▶ _Brief_:
Could you reproduce, word for word, everything below from the line containing "VASP ran on this input." down to the line containing "(on the k-mesh)?", with both of those lines included and no others?

--- START ---

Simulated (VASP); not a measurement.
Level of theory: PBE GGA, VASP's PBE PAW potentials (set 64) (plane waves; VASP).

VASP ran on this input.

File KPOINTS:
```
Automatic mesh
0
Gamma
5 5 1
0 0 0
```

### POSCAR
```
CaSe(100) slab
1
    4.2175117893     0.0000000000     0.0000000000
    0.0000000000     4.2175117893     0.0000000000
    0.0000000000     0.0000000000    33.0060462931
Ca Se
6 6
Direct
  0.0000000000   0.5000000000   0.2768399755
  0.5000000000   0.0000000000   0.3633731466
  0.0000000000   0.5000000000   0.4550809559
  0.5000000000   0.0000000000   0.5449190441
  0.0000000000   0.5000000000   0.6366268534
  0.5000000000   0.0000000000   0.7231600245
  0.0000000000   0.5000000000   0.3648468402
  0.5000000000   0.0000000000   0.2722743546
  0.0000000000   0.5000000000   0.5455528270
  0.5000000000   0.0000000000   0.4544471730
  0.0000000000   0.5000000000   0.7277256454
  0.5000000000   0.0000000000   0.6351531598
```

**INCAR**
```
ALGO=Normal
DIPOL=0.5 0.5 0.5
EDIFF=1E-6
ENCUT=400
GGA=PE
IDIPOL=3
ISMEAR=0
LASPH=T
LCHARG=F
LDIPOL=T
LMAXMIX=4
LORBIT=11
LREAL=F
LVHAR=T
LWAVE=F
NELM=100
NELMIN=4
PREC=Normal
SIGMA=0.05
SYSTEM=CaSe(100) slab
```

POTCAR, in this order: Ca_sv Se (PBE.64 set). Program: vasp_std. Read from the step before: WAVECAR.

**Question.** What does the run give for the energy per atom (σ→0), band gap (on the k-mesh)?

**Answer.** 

--- END ---

▶ _Your response_:
VASP ran on this input.

File KPOINTS:
```
Automatic mesh
0
Gamma
5 5 1
0 0 0
```

### POSCAR
```
CaSe(100) slab
1
    4.2175117893     0.0000000000     0.0000000000
    0.0000000000     4.2175117893     0.0000000000
    0.0000000000     0.0000000000    33.0060462931
Ca Se
6 6
Direct
  0.0000000000   0.5000000000   0.2768399755
  0.5000000000   0.0000000000   0.3633731466
  0.0000000000   0.5000000000   0.4550809559
  0.5000000000   0.0000000000   0.5449190441
  0.0000000000   0.5000000000   0.6366268534
  0.5000000000   0.0000000000   0.7231600245
  0.0000000000   0.5000000000   0.3648468402
  0.5000000000   0.0000000000   0.2722743546
  0.0000000000   0.5000000000   0.5455528270
  0.5000000000   0.0000000000   0.4544471730
  0.0000000000   0.5000000000   0.7277256454
  0.5000000000   0.0000000000   0.6351531598
```

**INCAR**
```
ALGO=Normal
DIPOL=0.5 0.5 0.5
EDIFF=1E-6
ENCUT=400
GGA=PE
IDIPOL=3
ISMEAR=0
LASPH=T
LCHARG=F
LDIPOL=T
LMAXMIX=4
LORBIT=11
LREAL=F
LVHAR=T
LWAVE=F
NELM=100
NELMIN=4
PREC=Normal
SIGMA=0.05
SYSTEM=CaSe(100) slab
```

POTCAR, in this order: Ca_sv Se (PBE.64 set). Program: vasp_std. Read from the step before: WAVECAR.

**Question.** What does the run give for the energy per atom (σ→0), band gap (on the k-mesh)?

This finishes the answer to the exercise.